Action item:
All of the data that appears below is to be given again precisely as written.

Listed records:
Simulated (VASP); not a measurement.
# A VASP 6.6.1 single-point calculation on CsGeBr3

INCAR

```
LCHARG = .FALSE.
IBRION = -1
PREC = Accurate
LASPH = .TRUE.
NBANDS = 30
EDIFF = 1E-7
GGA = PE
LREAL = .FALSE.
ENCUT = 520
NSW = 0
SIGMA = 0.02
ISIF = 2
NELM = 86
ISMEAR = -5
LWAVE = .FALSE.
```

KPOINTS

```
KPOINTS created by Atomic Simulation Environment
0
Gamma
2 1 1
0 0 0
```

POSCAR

Answer box:
Simulated (VASP); not a measurement.
# A VASP 6.6.1 single-point calculation on CsGeBr3

INCAR

```
LCHARG = .FALSE.
IBRION = -1
PREC = Accurate
LASPH = .TRUE.
NBANDS = 30
EDIFF = 1E-7
GGA = PE
LREAL = .FALSE.
ENCUT = 520
NSW = 0
SIGMA = 0.02
ISIF = 2
NELM = 86
ISMEAR = -5
LWAVE = .FALSE.
```

KPOINTS

```
KPOINTS created by Atomic Simulation Environment
0
Gamma
2 1 1
0 0 0
```

POSCAR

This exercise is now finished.